■ **Brief**
The lines from the top of the listing through the one containing "The species is" are to be retyped exactly, with no other lines.

** Opening Exercise data block **

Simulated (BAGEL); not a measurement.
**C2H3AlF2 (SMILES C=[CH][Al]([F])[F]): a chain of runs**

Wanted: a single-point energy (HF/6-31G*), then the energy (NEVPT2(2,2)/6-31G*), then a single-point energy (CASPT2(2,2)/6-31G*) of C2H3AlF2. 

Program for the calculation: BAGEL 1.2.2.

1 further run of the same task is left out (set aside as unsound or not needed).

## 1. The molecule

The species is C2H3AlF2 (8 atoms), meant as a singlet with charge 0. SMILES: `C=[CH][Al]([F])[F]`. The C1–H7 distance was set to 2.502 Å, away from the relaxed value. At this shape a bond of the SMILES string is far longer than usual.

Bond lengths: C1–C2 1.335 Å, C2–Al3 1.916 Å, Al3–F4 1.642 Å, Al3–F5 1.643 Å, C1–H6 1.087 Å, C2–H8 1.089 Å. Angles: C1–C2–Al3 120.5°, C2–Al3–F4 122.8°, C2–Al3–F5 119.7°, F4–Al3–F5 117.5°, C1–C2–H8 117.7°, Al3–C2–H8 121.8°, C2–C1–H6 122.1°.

** Closing Exercise data block **

■ **Task output**
Simulated (BAGEL); not a measurement.
**C2H3AlF2 (SMILES C=[CH][Al]([F])[F]): a chain of runs**

Wanted: a single-point energy (HF/6-31G*), then the energy (NEVPT2(2,2)/6-31G*), then a single-point energy (CASPT2(2,2)/6-31G*) of C2H3AlF2. 

Program for the calculation: BAGEL 1.2.2.

1 further run of the same task is left out (set aside as unsound or not needed).

## 1. The molecule

The species is C2H3AlF2 (8 atoms), meant as a singlet with charge 0. SMILES: `C=[CH][Al]([F])[F]`. The C1–H7 distance was set to 2.502 Å, away from the relaxed value. At this shape a bond of the SMILES string is far longer than usual.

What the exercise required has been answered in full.